━━━━━━━━━━━━━━━━━━━━
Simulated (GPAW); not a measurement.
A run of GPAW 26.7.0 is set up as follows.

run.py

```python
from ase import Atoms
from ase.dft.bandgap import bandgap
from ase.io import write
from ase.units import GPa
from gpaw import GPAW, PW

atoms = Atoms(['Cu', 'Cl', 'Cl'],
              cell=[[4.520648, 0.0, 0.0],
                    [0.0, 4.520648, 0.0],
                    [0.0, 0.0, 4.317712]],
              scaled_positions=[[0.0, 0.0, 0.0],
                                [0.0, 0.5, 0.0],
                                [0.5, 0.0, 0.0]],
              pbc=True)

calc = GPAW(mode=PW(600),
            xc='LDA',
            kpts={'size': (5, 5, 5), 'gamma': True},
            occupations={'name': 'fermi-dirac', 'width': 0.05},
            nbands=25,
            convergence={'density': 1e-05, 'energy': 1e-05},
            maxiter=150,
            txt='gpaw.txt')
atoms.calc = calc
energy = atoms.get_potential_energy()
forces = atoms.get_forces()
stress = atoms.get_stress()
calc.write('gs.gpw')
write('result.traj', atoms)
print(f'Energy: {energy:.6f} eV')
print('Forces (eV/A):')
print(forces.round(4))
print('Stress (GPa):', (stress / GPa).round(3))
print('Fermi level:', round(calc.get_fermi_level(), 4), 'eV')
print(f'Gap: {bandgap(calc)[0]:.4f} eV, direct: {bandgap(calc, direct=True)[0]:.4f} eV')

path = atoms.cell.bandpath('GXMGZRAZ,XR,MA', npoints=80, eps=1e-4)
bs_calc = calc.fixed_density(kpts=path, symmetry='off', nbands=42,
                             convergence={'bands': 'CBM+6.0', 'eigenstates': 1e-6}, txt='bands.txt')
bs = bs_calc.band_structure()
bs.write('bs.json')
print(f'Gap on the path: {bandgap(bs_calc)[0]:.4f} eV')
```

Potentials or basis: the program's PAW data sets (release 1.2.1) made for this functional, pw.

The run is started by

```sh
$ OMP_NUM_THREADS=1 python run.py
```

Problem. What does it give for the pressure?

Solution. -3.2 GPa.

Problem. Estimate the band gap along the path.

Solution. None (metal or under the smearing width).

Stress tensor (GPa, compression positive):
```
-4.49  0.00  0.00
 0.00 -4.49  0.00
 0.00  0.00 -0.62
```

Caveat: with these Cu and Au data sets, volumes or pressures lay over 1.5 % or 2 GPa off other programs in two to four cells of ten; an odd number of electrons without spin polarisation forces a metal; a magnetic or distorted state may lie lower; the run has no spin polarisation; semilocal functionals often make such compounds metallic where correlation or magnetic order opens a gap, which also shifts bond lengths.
━━━━━━━━━━━━━━━━━━━━

### Work task
Repeat the material word for word from its opening line up to and including the line containing "Potentials or basis: the".

### Exercise response
Simulated (GPAW); not a measurement.
A run of GPAW 26.7.0 is set up as follows.

run.py

```python
from ase import Atoms
from ase.dft.bandgap import bandgap
from ase.io import write
from ase.units import GPa
from gpaw import GPAW, PW

atoms = Atoms(['Cu', 'Cl', 'Cl'],
              cell=[[4.520648, 0.0, 0.0],
                    [0.0, 4.520648, 0.0],
                    [0.0, 0.0, 4.317712]],
              scaled_positions=[[0.0, 0.0, 0.0],
                                [0.0, 0.5, 0.0],
                                [0.5, 0.0, 0.0]],
              pbc=True)

calc = GPAW(mode=PW(600),
            xc='LDA',
            kpts={'size': (5, 5, 5), 'gamma': True},
            occupations={'name': 'fermi-dirac', 'width': 0.05},
            nbands=25,
            convergence={'density': 1e-05, 'energy': 1e-05},
            maxiter=150,
            txt='gpaw.txt')
atoms.calc = calc
energy = atoms.get_potential_energy()
forces = atoms.get_forces()
stress = atoms.get_stress()
calc.write('gs.gpw')
write('result.traj', atoms)
print(f'Energy: {energy:.6f} eV')
print('Forces (eV/A):')
print(forces.round(4))
print('Stress (GPa):', (stress / GPa).round(3))
print('Fermi level:', round(calc.get_fermi_level(), 4), 'eV')
print(f'Gap: {bandgap(calc)[0]:.4f} eV, direct: {bandgap(calc, direct=True)[0]:.4f} eV')

path = atoms.cell.bandpath('GXMGZRAZ,XR,MA', npoints=80, eps=1e-4)
bs_calc = calc.fixed_density(kpts=path, symmetry='off', nbands=42,
                             convergence={'bands': 'CBM+6.0', 'eigenstates': 1e-6}, txt='bands.txt')
bs = bs_calc.band_structure()
bs.write('bs.json')
print(f'Gap on the path: {bandgap(bs_calc)[0]:.4f} eV')
```

Potentials or basis: the program's PAW data sets (release 1.2.1) made for this functional, pw.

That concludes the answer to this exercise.